DATA UNDER STUDY section start

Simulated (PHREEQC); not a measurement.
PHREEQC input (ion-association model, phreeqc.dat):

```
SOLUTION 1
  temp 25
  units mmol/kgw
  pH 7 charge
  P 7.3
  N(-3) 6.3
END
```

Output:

DATA UNDER STUDY section end

**ACTION ITEM**: With no line skipped, repeat the records exactly.

**REPLY**:
Simulated (PHREEQC); not a measurement.
PHREEQC input (ion-association model, phreeqc.dat):

```
SOLUTION 1
  temp 25
  units mmol/kgw
  pH 7 charge
  P 7.3
  N(-3) 6.3
END
```

Output:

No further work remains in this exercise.